**Required action**
Exactly the lines from the opening of the data through the line containing "With the program's" should be reproduced, please, with nothing added.

**Data section**
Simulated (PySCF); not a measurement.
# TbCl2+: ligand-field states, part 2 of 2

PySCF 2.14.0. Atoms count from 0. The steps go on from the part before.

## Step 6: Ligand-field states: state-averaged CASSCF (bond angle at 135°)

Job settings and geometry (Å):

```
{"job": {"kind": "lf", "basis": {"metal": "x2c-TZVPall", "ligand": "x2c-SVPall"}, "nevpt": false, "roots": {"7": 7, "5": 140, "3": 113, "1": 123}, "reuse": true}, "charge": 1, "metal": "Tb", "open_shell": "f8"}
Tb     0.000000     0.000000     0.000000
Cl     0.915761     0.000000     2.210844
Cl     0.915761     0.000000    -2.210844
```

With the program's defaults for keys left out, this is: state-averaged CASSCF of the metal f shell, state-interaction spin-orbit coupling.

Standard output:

**Task solution**
Simulated (PySCF); not a measurement.
# TbCl2+: ligand-field states, part 2 of 2

PySCF 2.14.0. Atoms count from 0. The steps go on from the part before.

## Step 6: Ligand-field states: state-averaged CASSCF (bond angle at 135°)

Job settings and geometry (Å):

```
{"job": {"kind": "lf", "basis": {"metal": "x2c-TZVPall", "ligand": "x2c-SVPall"}, "nevpt": false, "roots": {"7": 7, "5": 140, "3": 113, "1": 123}, "reuse": true}, "charge": 1, "metal": "Tb", "open_shell": "f8"}
Tb     0.000000     0.000000     0.000000
Cl     0.915761     0.000000     2.210844
Cl     0.915761     0.000000    -2.210844
```

With the program's defaults for keys left out, this is: state-averaged CASSCF of the metal f shell, state-interaction spin-orbit coupling.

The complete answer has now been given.